--- Dataset extract ---
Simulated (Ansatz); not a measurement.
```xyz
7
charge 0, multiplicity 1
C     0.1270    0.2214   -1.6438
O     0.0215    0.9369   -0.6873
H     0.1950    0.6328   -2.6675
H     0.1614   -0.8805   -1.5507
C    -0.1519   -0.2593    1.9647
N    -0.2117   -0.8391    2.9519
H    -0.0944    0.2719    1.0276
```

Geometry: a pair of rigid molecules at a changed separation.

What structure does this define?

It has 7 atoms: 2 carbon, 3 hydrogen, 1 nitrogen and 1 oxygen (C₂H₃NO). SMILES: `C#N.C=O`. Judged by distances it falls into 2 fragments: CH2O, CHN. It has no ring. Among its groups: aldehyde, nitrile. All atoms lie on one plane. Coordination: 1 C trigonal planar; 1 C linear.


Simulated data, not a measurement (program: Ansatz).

--- Assigned task ---
Having read the material, set all of it down again without a single difference.

--- Exercise solution ---
Simulated (Ansatz); not a measurement.
```xyz
7
charge 0, multiplicity 1
C     0.1270    0.2214   -1.6438
O     0.0215    0.9369   -0.6873
H     0.1950    0.6328   -2.6675
H     0.1614   -0.8805   -1.5507
C    -0.1519   -0.2593    1.9647
N    -0.2117   -0.8391    2.9519
H    -0.0944    0.2719    1.0276
```

Geometry: a pair of rigid molecules at a changed separation.

What structure does this define?

It has 7 atoms: 2 carbon, 3 hydrogen, 1 nitrogen and 1 oxygen (C₂H₃NO). SMILES: `C#N.C=O`. Judged by distances it falls into 2 fragments: CH2O, CHN. It has no ring. Among its groups: aldehyde, nitrile. All atoms lie on one plane. Coordination: 1 C trigonal planar; 1 C linear.


Simulated data, not a measurement (program: Ansatz).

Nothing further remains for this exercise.